# [Required action]
Reproduce the full set of records verbatim.

# [Data under study]
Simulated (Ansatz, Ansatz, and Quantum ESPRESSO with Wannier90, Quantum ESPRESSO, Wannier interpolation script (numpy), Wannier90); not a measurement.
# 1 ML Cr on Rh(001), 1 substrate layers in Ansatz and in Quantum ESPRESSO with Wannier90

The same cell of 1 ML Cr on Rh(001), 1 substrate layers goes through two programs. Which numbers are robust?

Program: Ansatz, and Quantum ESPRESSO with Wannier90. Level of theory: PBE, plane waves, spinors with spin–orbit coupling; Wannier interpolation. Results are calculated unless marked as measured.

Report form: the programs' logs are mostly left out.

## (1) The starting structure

# [Answer section]
Simulated (Ansatz, Ansatz, and Quantum ESPRESSO with Wannier90, Quantum ESPRESSO, Wannier interpolation script (numpy), Wannier90); not a measurement.
# 1 ML Cr on Rh(001), 1 substrate layers in Ansatz and in Quantum ESPRESSO with Wannier90

The same cell of 1 ML Cr on Rh(001), 1 substrate layers goes through two programs. Which numbers are robust?

Program: Ansatz, and Quantum ESPRESSO with Wannier90. Level of theory: PBE, plane waves, spinors with spin–orbit coupling; Wannier interpolation. Results are calculated unless marked as measured.

Report form: the programs' logs are mostly left out.

## (1) The starting structure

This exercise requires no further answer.